*** Opening Extracted data ***

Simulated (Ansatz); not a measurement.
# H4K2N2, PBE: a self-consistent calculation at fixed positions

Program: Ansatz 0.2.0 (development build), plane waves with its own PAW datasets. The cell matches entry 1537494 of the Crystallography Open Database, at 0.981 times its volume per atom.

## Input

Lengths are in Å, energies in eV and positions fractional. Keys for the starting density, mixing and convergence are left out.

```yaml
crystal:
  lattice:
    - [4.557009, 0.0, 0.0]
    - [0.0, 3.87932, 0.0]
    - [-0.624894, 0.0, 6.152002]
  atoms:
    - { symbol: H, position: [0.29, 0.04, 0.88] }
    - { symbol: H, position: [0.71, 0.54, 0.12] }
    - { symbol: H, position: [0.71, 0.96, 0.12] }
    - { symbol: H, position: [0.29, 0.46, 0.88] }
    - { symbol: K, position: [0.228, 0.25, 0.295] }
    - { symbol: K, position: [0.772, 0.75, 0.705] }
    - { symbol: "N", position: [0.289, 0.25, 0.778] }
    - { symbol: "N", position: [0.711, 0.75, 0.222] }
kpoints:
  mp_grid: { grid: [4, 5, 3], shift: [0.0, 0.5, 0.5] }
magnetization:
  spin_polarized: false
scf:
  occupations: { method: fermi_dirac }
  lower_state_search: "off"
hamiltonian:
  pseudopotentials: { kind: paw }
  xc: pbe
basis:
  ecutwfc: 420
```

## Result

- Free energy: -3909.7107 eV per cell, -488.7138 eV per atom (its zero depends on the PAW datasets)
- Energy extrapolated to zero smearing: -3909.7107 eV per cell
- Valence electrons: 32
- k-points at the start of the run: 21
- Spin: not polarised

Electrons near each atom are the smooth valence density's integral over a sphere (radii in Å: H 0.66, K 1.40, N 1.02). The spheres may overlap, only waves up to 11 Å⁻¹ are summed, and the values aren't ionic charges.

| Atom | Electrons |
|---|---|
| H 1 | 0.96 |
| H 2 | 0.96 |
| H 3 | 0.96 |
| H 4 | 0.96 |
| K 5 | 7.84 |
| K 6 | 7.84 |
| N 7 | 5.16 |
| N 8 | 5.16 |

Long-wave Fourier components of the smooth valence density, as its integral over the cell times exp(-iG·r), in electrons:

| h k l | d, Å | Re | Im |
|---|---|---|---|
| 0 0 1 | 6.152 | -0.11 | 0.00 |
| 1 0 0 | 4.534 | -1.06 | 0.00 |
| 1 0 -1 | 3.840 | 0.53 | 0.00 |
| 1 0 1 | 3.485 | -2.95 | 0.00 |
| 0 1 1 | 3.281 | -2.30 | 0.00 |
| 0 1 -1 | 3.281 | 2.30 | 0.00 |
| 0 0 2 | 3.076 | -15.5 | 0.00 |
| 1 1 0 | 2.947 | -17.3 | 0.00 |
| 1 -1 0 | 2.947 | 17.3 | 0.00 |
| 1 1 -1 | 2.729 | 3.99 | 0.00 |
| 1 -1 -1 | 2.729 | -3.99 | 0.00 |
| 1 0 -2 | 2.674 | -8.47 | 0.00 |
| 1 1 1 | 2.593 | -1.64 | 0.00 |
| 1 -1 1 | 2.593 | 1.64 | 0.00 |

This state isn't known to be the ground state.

*** Closing Extracted data ***

Exercise: Give the lines of the material above again, exactly, from its first line through the line that contains "- Spin: not polarised" and no further.

Exercise answer:
Simulated (Ansatz); not a measurement.
# H4K2N2, PBE: a self-consistent calculation at fixed positions

Program: Ansatz 0.2.0 (development build), plane waves with its own PAW datasets. The cell matches entry 1537494 of the Crystallography Open Database, at 0.981 times its volume per atom.

## Input

Lengths are in Å, energies in eV and positions fractional. Keys for the starting density, mixing and convergence are left out.

```yaml
crystal:
  lattice:
    - [4.557009, 0.0, 0.0]
    - [0.0, 3.87932, 0.0]
    - [-0.624894, 0.0, 6.152002]
  atoms:
    - { symbol: H, position: [0.29, 0.04, 0.88] }
    - { symbol: H, position: [0.71, 0.54, 0.12] }
    - { symbol: H, position: [0.71, 0.96, 0.12] }
    - { symbol: H, position: [0.29, 0.46, 0.88] }
    - { symbol: K, position: [0.228, 0.25, 0.295] }
    - { symbol: K, position: [0.772, 0.75, 0.705] }
    - { symbol: "N", position: [0.289, 0.25, 0.778] }
    - { symbol: "N", position: [0.711, 0.75, 0.222] }
kpoints:
  mp_grid: { grid: [4, 5, 3], shift: [0.0, 0.5, 0.5] }
magnetization:
  spin_polarized: false
scf:
  occupations: { method: fermi_dirac }
  lower_state_search: "off"
hamiltonian:
  pseudopotentials: { kind: paw }
  xc: pbe
basis:
  ecutwfc: 420
```

## Result

- Free energy: -3909.7107 eV per cell, -488.7138 eV per atom (its zero depends on the PAW datasets)
- Energy extrapolated to zero smearing: -3909.7107 eV per cell
- Valence electrons: 32
- k-points at the start of the run: 21
- Spin: not polarised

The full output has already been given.